# Record set:
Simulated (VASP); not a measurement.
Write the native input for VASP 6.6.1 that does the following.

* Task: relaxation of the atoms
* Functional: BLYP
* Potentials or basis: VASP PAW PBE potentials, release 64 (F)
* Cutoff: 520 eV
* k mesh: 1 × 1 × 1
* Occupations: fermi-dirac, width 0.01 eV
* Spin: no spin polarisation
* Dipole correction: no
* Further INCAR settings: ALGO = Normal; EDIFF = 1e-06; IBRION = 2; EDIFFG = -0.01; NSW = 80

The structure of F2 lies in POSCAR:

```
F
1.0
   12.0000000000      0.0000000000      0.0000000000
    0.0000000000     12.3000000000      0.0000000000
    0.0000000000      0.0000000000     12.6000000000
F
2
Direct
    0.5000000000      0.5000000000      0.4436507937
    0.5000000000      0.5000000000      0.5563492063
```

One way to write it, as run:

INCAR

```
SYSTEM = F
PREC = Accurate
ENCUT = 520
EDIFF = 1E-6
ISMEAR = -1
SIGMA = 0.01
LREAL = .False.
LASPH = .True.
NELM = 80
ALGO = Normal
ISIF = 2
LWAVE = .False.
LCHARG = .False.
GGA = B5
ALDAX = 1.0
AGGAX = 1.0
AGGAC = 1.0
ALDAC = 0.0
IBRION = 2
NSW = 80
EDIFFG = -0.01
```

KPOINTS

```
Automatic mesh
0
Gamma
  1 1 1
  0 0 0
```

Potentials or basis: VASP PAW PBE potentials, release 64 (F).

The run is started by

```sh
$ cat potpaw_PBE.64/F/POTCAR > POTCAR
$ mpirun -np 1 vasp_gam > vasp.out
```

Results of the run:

# Assignment:
Each line above must be reproduced exactly.

# Written reply:
Simulated (VASP); not a measurement.
Write the native input for VASP 6.6.1 that does the following.

* Task: relaxation of the atoms
* Functional: BLYP
* Potentials or basis: VASP PAW PBE potentials, release 64 (F)
* Cutoff: 520 eV
* k mesh: 1 × 1 × 1
* Occupations: fermi-dirac, width 0.01 eV
* Spin: no spin polarisation
* Dipole correction: no
* Further INCAR settings: ALGO = Normal; EDIFF = 1e-06; IBRION = 2; EDIFFG = -0.01; NSW = 80

The structure of F2 lies in POSCAR:

```
F
1.0
   12.0000000000      0.0000000000      0.0000000000
    0.0000000000     12.3000000000      0.0000000000
    0.0000000000      0.0000000000     12.6000000000
F
2
Direct
    0.5000000000      0.5000000000      0.4436507937
    0.5000000000      0.5000000000      0.5563492063
```

One way to write it, as run:

INCAR

```
SYSTEM = F
PREC = Accurate
ENCUT = 520
EDIFF = 1E-6
ISMEAR = -1
SIGMA = 0.01
LREAL = .False.
LASPH = .True.
NELM = 80
ALGO = Normal
ISIF = 2
LWAVE = .False.
LCHARG = .False.
GGA = B5
ALDAX = 1.0
AGGAX = 1.0
AGGAC = 1.0
ALDAC = 0.0
IBRION = 2
NSW = 80
EDIFFG = -0.01
```

KPOINTS

```
Automatic mesh
0
Gamma
  1 1 1
  0 0 0
```

Potentials or basis: VASP PAW PBE potentials, release 64 (F).

The run is started by

```sh
$ cat potpaw_PBE.64/F/POTCAR > POTCAR
$ mpirun -np 1 vasp_gam > vasp.out
```

Results of the run:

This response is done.